Work instruction: Restate the records in their entirety, word for word.

Recorded information:
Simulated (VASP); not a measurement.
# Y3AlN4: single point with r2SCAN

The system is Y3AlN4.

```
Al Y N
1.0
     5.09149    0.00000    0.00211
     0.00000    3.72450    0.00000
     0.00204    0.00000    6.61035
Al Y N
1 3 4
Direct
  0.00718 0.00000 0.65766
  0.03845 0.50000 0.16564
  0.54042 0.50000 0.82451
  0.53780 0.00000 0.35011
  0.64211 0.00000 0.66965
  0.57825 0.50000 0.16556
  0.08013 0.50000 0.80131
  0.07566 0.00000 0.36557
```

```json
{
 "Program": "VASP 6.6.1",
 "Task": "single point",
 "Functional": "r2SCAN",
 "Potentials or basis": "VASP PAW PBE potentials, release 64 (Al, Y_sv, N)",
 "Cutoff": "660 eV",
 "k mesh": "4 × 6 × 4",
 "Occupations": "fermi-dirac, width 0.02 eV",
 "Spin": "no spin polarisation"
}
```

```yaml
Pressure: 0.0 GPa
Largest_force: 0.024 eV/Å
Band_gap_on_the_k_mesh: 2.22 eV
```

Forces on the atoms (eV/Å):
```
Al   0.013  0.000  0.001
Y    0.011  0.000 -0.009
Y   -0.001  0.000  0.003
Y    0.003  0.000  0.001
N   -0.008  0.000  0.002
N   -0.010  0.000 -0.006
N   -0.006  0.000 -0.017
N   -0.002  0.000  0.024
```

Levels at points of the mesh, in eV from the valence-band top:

Exercise output:
Simulated (VASP); not a measurement.
# Y3AlN4: single point with r2SCAN

The system is Y3AlN4.

```
Al Y N
1.0
     5.09149    0.00000    0.00211
     0.00000    3.72450    0.00000
     0.00204    0.00000    6.61035
Al Y N
1 3 4
Direct
  0.00718 0.00000 0.65766
  0.03845 0.50000 0.16564
  0.54042 0.50000 0.82451
  0.53780 0.00000 0.35011
  0.64211 0.00000 0.66965
  0.57825 0.50000 0.16556
  0.08013 0.50000 0.80131
  0.07566 0.00000 0.36557
```

```json
{
 "Program": "VASP 6.6.1",
 "Task": "single point",
 "Functional": "r2SCAN",
 "Potentials or basis": "VASP PAW PBE potentials, release 64 (Al, Y_sv, N)",
 "Cutoff": "660 eV",
 "k mesh": "4 × 6 × 4",
 "Occupations": "fermi-dirac, width 0.02 eV",
 "Spin": "no spin polarisation"
}
```

```yaml
Pressure: 0.0 GPa
Largest_force: 0.024 eV/Å
Band_gap_on_the_k_mesh: 2.22 eV
```

Forces on the atoms (eV/Å):
```
Al   0.013  0.000  0.001
Y    0.011  0.000 -0.009
Y   -0.001  0.000  0.003
Y    0.003  0.000  0.001
N   -0.008  0.000  0.002
N   -0.010  0.000 -0.006
N   -0.006  0.000 -0.017
N   -0.002  0.000  0.024
```

Levels at points of the mesh, in eV from the valence-band top:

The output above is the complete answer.